* Data
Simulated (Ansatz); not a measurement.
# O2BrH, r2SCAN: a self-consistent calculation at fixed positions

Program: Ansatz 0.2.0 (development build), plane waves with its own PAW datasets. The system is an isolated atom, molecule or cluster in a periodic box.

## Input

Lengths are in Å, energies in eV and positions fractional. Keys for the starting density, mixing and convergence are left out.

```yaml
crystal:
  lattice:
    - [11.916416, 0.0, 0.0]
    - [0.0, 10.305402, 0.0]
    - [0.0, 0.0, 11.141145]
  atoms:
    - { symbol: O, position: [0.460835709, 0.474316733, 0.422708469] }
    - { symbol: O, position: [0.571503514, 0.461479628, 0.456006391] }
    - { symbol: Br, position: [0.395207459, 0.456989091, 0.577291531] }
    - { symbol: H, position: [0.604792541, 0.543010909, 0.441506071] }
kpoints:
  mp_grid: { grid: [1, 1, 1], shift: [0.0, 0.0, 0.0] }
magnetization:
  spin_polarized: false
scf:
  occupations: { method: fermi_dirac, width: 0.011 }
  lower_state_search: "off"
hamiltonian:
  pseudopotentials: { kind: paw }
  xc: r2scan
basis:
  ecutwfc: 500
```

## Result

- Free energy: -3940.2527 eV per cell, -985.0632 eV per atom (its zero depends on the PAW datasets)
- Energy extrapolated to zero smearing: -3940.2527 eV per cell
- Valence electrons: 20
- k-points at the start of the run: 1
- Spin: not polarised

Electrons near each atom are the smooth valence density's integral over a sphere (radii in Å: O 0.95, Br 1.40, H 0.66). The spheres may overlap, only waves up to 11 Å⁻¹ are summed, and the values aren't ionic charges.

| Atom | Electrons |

* Assignment
Line by line, retype all of the entries.

* Problem solution
Simulated (Ansatz); not a measurement.
# O2BrH, r2SCAN: a self-consistent calculation at fixed positions

Program: Ansatz 0.2.0 (development build), plane waves with its own PAW datasets. The system is an isolated atom, molecule or cluster in a periodic box.

## Input

Lengths are in Å, energies in eV and positions fractional. Keys for the starting density, mixing and convergence are left out.

```yaml
crystal:
  lattice:
    - [11.916416, 0.0, 0.0]
    - [0.0, 10.305402, 0.0]
    - [0.0, 0.0, 11.141145]
  atoms:
    - { symbol: O, position: [0.460835709, 0.474316733, 0.422708469] }
    - { symbol: O, position: [0.571503514, 0.461479628, 0.456006391] }
    - { symbol: Br, position: [0.395207459, 0.456989091, 0.577291531] }
    - { symbol: H, position: [0.604792541, 0.543010909, 0.441506071] }
kpoints:
  mp_grid: { grid: [1, 1, 1], shift: [0.0, 0.0, 0.0] }
magnetization:
  spin_polarized: false
scf:
  occupations: { method: fermi_dirac, width: 0.011 }
  lower_state_search: "off"
hamiltonian:
  pseudopotentials: { kind: paw }
  xc: r2scan
basis:
  ecutwfc: 500
```

## Result

- Free energy: -3940.2527 eV per cell, -985.0632 eV per atom (its zero depends on the PAW datasets)
- Energy extrapolated to zero smearing: -3940.2527 eV per cell
- Valence electrons: 20
- k-points at the start of the run: 1
- Spin: not polarised

Electrons near each atom are the smooth valence density's integral over a sphere (radii in Å: O 0.95, Br 1.40, H 0.66). The spheres may overlap, only waves up to 11 Å⁻¹ are summed, and the values aren't ionic charges.

| Atom | Electrons |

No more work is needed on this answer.